# ACTION ITEM
Write out every line exactly, from the first line of the records below through the line that contains "the structures tell?".

# ENTRIES SUPPLIED
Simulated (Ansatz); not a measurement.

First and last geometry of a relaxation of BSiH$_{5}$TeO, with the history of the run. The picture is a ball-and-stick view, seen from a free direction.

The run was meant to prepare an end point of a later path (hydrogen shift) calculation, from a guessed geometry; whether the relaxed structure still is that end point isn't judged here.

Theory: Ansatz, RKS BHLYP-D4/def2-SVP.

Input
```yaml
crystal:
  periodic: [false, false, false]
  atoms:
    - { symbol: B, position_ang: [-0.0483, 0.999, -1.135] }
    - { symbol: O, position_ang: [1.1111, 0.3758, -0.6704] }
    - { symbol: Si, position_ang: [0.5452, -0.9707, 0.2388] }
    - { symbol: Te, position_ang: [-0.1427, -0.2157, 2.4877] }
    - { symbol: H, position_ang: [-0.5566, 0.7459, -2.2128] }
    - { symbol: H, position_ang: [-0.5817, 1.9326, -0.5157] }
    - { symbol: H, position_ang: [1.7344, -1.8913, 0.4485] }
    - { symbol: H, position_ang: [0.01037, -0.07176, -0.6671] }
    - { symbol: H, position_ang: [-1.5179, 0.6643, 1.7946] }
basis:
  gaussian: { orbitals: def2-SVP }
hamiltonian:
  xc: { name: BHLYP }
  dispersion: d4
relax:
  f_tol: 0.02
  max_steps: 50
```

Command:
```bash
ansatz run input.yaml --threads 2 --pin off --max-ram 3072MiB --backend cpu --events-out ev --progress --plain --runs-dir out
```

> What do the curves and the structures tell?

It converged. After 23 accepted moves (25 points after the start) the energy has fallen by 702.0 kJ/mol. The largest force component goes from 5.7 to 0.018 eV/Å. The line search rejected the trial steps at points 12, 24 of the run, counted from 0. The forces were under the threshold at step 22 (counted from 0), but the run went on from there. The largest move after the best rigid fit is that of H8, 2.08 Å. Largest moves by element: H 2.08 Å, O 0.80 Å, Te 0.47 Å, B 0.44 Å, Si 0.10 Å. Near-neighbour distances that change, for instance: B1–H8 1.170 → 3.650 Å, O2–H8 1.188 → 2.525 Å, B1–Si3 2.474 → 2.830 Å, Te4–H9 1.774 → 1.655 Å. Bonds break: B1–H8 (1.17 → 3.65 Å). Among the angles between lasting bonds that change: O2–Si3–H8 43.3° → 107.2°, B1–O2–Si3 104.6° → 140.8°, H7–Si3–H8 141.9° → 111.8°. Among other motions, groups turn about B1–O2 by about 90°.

# YOUR RESPONSE
Simulated (Ansatz); not a measurement.

First and last geometry of a relaxation of BSiH$_{5}$TeO, with the history of the run. The picture is a ball-and-stick view, seen from a free direction.

The run was meant to prepare an end point of a later path (hydrogen shift) calculation, from a guessed geometry; whether the relaxed structure still is that end point isn't judged here.

Theory: Ansatz, RKS BHLYP-D4/def2-SVP.

Input
```yaml
crystal:
  periodic: [false, false, false]
  atoms:
    - { symbol: B, position_ang: [-0.0483, 0.999, -1.135] }
    - { symbol: O, position_ang: [1.1111, 0.3758, -0.6704] }
    - { symbol: Si, position_ang: [0.5452, -0.9707, 0.2388] }
    - { symbol: Te, position_ang: [-0.1427, -0.2157, 2.4877] }
    - { symbol: H, position_ang: [-0.5566, 0.7459, -2.2128] }
    - { symbol: H, position_ang: [-0.5817, 1.9326, -0.5157] }
    - { symbol: H, position_ang: [1.7344, -1.8913, 0.4485] }
    - { symbol: H, position_ang: [0.01037, -0.07176, -0.6671] }
    - { symbol: H, position_ang: [-1.5179, 0.6643, 1.7946] }
basis:
  gaussian: { orbitals: def2-SVP }
hamiltonian:
  xc: { name: BHLYP }
  dispersion: d4
relax:
  f_tol: 0.02
  max_steps: 50
```

Command:
```bash
ansatz run input.yaml --threads 2 --pin off --max-ram 3072MiB --backend cpu --events-out ev --progress --plain --runs-dir out
```

> What do the curves and the structures tell?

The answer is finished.